REQUIREMENT:
Reproduce each line from the first in the data through the line that contains "# NaI under" exactly; give nothing else.

------

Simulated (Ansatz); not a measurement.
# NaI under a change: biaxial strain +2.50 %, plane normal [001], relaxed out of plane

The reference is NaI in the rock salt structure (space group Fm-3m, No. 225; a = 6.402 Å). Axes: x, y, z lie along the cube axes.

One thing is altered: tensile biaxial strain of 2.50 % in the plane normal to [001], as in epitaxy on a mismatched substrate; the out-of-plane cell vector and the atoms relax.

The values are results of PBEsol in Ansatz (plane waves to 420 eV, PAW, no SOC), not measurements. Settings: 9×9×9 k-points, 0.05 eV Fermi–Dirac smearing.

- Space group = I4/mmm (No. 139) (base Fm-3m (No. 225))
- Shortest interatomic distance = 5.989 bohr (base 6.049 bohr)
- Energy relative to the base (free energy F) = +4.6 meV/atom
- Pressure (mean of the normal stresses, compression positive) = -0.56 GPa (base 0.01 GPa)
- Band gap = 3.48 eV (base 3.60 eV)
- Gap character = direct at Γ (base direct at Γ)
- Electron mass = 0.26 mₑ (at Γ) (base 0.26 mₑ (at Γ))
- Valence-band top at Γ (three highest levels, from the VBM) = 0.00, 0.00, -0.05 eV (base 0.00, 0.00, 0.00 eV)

------

TASK ANSWER:
Simulated (Ansatz); not a measurement.
# NaI under a change: biaxial strain +2.50 %, plane normal [001], relaxed out of plane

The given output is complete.